TASK ITEM
Type out the data again, word for word and in full.

=== Begin Enclosure ===

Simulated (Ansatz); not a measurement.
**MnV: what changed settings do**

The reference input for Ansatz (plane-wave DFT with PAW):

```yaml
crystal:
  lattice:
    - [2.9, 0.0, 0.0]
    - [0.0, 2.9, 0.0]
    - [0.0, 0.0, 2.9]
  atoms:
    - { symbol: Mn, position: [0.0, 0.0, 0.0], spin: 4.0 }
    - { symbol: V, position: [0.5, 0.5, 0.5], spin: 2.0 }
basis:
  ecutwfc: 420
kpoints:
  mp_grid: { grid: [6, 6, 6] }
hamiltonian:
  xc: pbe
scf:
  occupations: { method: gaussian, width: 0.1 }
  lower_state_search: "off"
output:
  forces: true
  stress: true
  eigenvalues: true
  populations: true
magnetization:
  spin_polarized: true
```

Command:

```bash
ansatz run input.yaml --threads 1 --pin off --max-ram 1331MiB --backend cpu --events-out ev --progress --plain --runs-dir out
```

=== End Enclosure ===

RESPONSE
Simulated (Ansatz); not a measurement.
**MnV: what changed settings do**

The reference input for Ansatz (plane-wave DFT with PAW):

```yaml
crystal:
  lattice:
    - [2.9, 0.0, 0.0]
    - [0.0, 2.9, 0.0]
    - [0.0, 0.0, 2.9]
  atoms:
    - { symbol: Mn, position: [0.0, 0.0, 0.0], spin: 4.0 }
    - { symbol: V, position: [0.5, 0.5, 0.5], spin: 2.0 }
basis:
  ecutwfc: 420
kpoints:
  mp_grid: { grid: [6, 6, 6] }
hamiltonian:
  xc: pbe
scf:
  occupations: { method: gaussian, width: 0.1 }
  lower_state_search: "off"
output:
  forces: true
  stress: true
  eigenvalues: true
  populations: true
magnetization:
  spin_polarized: true
```

Command:

```bash
ansatz run input.yaml --threads 1 --pin off --max-ram 1331MiB --backend cpu --events-out ev --progress --plain --runs-dir out
```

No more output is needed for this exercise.